▶ REQUIREMENT: Top to bottom, every record is to be copied word for word.

···

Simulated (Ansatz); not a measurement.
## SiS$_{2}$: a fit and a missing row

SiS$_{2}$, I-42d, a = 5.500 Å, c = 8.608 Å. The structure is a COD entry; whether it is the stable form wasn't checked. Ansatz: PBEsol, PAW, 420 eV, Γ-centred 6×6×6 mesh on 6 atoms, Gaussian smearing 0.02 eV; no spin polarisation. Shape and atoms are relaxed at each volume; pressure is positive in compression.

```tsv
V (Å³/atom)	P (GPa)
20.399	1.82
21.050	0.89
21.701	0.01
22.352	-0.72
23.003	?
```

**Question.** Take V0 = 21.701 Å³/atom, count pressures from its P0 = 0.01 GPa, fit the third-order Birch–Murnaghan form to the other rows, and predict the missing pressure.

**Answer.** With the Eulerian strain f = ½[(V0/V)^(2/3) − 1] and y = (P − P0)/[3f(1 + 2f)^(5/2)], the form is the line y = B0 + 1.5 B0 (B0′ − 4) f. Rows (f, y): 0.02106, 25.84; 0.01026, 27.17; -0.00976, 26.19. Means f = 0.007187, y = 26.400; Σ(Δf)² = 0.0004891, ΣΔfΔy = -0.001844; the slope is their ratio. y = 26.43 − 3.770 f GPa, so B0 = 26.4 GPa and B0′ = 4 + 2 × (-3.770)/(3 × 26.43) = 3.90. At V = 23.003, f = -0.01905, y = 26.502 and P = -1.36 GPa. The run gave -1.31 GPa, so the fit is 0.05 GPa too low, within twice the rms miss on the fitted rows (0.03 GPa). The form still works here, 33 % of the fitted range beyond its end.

···

▶ EXERCISE RESULT:
Simulated (Ansatz); not a measurement.
## SiS$_{2}$: a fit and a missing row

SiS$_{2}$, I-42d, a = 5.500 Å, c = 8.608 Å. The structure is a COD entry; whether it is the stable form wasn't checked. Ansatz: PBEsol, PAW, 420 eV, Γ-centred 6×6×6 mesh on 6 atoms, Gaussian smearing 0.02 eV; no spin polarisation. Shape and atoms are relaxed at each volume; pressure is positive in compression.

```tsv
V (Å³/atom)	P (GPa)
20.399	1.82
21.050	0.89
21.701	0.01
22.352	-0.72
23.003	?
```

**Question.** Take V0 = 21.701 Å³/atom, count pressures from its P0 = 0.01 GPa, fit the third-order Birch–Murnaghan form to the other rows, and predict the missing pressure.

**Answer.** With the Eulerian strain f = ½[(V0/V)^(2/3) − 1] and y = (P − P0)/[3f(1 + 2f)^(5/2)], the form is the line y = B0 + 1.5 B0 (B0′ − 4) f. Rows (f, y): 0.02106, 25.84; 0.01026, 27.17; -0.00976, 26.19. Means f = 0.007187, y = 26.400; Σ(Δf)² = 0.0004891, ΣΔfΔy = -0.001844; the slope is their ratio. y = 26.43 − 3.770 f GPa, so B0 = 26.4 GPa and B0′ = 4 + 2 × (-3.770)/(3 × 26.43) = 3.90. At V = 23.003, f = -0.01905, y = 26.502 and P = -1.36 GPa. The run gave -1.31 GPa, so the fit is 0.05 GPa too low, within twice the rms miss on the fitted rows (0.03 GPa). The form still works here, 33 % of the fitted range beyond its end.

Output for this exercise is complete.